*** DATASET RECORDS Section Begins ***

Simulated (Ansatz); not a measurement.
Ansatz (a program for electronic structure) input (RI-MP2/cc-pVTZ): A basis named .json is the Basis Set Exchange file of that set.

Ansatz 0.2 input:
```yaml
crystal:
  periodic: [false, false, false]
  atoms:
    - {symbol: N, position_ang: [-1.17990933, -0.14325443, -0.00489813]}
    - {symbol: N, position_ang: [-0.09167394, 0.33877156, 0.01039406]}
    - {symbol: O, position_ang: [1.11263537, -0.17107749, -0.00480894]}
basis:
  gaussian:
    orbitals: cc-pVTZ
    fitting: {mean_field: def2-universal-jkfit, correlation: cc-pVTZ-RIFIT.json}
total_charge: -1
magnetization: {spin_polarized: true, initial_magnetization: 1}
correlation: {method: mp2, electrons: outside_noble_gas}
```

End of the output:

*** DATASET RECORDS Section Ends ***

**ASSIGNMENT**. Reproduce the listing verbatim.

**ANSWER SPACE**.
Simulated (Ansatz); not a measurement.
Ansatz (a program for electronic structure) input (RI-MP2/cc-pVTZ): A basis named .json is the Basis Set Exchange file of that set.

Ansatz 0.2 input:
```yaml
crystal:
  periodic: [false, false, false]
  atoms:
    - {symbol: N, position_ang: [-1.17990933, -0.14325443, -0.00489813]}
    - {symbol: N, position_ang: [-0.09167394, 0.33877156, 0.01039406]}
    - {symbol: O, position_ang: [1.11263537, -0.17107749, -0.00480894]}
basis:
  gaussian:
    orbitals: cc-pVTZ
    fitting: {mean_field: def2-universal-jkfit, correlation: cc-pVTZ-RIFIT.json}
total_charge: -1
magnetization: {spin_polarized: true, initial_magnetization: 1}
correlation: {method: mp2, electrons: outside_noble_gas}
```

End of the output:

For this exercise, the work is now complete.